——————
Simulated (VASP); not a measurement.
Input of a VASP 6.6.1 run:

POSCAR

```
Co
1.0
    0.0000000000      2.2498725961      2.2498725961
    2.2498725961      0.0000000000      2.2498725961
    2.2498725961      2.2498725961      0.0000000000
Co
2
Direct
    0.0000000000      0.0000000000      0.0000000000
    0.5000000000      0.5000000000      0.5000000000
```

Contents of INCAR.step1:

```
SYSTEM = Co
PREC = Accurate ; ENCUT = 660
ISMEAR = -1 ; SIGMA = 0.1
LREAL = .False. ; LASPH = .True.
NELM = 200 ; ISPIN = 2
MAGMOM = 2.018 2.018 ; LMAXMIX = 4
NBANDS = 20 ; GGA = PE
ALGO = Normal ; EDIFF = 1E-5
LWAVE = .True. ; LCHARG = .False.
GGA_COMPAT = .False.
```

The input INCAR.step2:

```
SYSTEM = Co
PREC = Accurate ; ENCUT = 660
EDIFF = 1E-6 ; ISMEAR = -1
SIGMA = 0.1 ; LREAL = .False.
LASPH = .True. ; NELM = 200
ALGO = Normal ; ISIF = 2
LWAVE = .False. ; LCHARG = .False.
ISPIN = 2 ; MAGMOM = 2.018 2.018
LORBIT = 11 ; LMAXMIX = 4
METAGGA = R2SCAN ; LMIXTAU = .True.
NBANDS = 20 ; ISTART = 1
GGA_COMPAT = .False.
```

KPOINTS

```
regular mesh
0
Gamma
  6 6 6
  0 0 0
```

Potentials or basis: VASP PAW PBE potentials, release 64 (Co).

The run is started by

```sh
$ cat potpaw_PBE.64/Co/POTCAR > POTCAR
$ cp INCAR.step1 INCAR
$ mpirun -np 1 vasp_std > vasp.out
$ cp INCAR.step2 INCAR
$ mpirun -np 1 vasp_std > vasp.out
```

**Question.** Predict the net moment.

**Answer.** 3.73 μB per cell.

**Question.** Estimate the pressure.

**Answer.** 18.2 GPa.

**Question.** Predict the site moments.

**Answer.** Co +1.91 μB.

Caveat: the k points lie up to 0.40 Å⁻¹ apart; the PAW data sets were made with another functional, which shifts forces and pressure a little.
——————

Take from the material above the lines running from the one with "the net moment." through the one with "Co +1.91 μB.", and repeat them exactly, with nothing else.

**Question.** Predict the net moment.

**Answer.** 3.73 μB per cell.

**Question.** Estimate the pressure.

**Answer.** 18.2 GPa.

**Question.** Predict the site moments.

**Answer.** Co +1.91 μB.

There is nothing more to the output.